************

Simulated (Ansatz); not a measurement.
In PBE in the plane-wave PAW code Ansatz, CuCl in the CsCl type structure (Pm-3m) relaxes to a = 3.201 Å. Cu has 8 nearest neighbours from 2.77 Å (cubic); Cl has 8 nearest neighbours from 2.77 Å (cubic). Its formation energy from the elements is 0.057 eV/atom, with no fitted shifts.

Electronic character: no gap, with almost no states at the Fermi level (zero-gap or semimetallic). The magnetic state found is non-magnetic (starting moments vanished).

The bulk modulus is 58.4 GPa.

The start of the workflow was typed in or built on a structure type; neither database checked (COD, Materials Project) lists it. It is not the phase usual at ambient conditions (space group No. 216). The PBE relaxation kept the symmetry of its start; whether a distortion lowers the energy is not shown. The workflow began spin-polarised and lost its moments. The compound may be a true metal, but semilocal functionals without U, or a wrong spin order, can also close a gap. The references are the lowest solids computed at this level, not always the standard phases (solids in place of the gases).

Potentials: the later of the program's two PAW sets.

************

The task calls for every line of the material to be reproduced precisely.

Simulated (Ansatz); not a measurement.
In PBE in the plane-wave PAW code Ansatz, CuCl in the CsCl type structure (Pm-3m) relaxes to a = 3.201 Å. Cu has 8 nearest neighbours from 2.77 Å (cubic); Cl has 8 nearest neighbours from 2.77 Å (cubic). Its formation energy from the elements is 0.057 eV/atom, with no fitted shifts.

Electronic character: no gap, with almost no states at the Fermi level (zero-gap or semimetallic). The magnetic state found is non-magnetic (starting moments vanished).

The bulk modulus is 58.4 GPa.

The start of the workflow was typed in or built on a structure type; neither database checked (COD, Materials Project) lists it. It is not the phase usual at ambient conditions (space group No. 216). The PBE relaxation kept the symmetry of its start; whether a distortion lowers the energy is not shown. The workflow began spin-polarised and lost its moments. The compound may be a true metal, but semilocal functionals without U, or a wrong spin order, can also close a gap. The references are the lowest solids computed at this level, not always the standard phases (solids in place of the gases).

Potentials: the later of the program's two PAW sets.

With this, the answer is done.